• **RECORD SET**:
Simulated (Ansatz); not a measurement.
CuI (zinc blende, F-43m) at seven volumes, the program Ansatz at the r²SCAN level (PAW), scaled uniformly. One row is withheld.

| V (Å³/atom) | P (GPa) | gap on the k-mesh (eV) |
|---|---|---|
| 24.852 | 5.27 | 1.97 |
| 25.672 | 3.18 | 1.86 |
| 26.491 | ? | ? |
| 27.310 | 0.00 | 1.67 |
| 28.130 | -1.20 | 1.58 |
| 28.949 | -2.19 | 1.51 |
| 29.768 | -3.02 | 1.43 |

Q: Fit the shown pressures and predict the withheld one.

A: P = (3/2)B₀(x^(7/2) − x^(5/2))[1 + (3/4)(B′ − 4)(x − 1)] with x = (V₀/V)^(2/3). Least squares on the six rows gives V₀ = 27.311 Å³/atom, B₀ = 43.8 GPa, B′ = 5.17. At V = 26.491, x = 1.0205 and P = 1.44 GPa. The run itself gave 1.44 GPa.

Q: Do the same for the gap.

• **REQUIRED ACTION**:
Copy out all of the records, keeping every line identical.

• **EXERCISE ANSWER**:
Simulated (Ansatz); not a measurement.
CuI (zinc blende, F-43m) at seven volumes, the program Ansatz at the r²SCAN level (PAW), scaled uniformly. One row is withheld.

| V (Å³/atom) | P (GPa) | gap on the k-mesh (eV) |
|---|---|---|
| 24.852 | 5.27 | 1.97 |
| 25.672 | 3.18 | 1.86 |
| 26.491 | ? | ? |
| 27.310 | 0.00 | 1.67 |
| 28.130 | -1.20 | 1.58 |
| 28.949 | -2.19 | 1.51 |
| 29.768 | -3.02 | 1.43 |

Q: Fit the shown pressures and predict the withheld one.

A: P = (3/2)B₀(x^(7/2) − x^(5/2))[1 + (3/4)(B′ − 4)(x − 1)] with x = (V₀/V)^(2/3). Least squares on the six rows gives V₀ = 27.311 Å³/atom, B₀ = 43.8 GPa, B′ = 5.17. At V = 26.491, x = 1.0205 and P = 1.44 GPa. The run itself gave 1.44 GPa.

Q: Do the same for the gap.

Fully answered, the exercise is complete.